□ □ □ □ □ □ □

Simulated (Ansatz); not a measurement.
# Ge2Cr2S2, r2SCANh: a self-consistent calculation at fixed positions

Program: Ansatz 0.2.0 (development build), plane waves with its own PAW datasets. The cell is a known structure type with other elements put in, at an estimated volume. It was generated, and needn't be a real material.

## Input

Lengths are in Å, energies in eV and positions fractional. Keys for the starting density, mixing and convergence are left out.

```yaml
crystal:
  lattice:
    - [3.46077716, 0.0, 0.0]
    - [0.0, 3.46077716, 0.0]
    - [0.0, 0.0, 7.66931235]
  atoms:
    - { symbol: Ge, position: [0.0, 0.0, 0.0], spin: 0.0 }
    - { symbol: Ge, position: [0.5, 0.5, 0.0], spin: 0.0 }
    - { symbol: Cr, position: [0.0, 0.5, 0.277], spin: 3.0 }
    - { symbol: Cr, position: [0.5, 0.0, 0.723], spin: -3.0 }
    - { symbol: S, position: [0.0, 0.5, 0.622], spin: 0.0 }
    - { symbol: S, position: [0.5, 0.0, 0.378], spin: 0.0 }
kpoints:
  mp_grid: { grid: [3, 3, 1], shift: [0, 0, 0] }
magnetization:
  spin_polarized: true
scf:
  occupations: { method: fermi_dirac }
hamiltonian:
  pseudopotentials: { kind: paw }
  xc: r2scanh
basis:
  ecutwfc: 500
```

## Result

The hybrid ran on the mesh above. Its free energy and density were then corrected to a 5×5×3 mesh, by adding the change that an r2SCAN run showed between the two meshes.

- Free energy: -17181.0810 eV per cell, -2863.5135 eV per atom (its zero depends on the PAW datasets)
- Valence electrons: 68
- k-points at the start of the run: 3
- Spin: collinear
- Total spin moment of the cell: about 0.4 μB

□ □ □ □ □ □ □

(Work request):
From the listing above, return the lines starting at the one with "- Free energy: -17181.0810" and ending at the one with "- Spin: collinear", both kept, exactly as they appear and nothing more.

(Answer section):
- Free energy: -17181.0810 eV per cell, -2863.5135 eV per atom (its zero depends on the PAW datasets)
- Valence electrons: 68
- k-points at the start of the run: 3
- Spin: collinear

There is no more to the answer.